Work request >> Write all of the entries out again exactly.

-------

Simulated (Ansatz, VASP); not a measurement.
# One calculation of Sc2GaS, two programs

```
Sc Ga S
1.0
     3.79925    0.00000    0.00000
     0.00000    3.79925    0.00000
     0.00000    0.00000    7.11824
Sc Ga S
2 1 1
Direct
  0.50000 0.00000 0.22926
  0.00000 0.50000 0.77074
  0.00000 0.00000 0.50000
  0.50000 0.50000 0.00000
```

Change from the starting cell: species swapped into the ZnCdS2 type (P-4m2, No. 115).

-------

Exercise result >>
Simulated (Ansatz, VASP); not a measurement.
# One calculation of Sc2GaS, two programs

```
Sc Ga S
1.0
     3.79925    0.00000    0.00000
     0.00000    3.79925    0.00000
     0.00000    0.00000    7.11824
Sc Ga S
2 1 1
Direct
  0.50000 0.00000 0.22926
  0.00000 0.50000 0.77074
  0.00000 0.00000 0.50000
  0.50000 0.50000 0.00000
```

Change from the starting cell: species swapped into the ZnCdS2 type (P-4m2, No. 115).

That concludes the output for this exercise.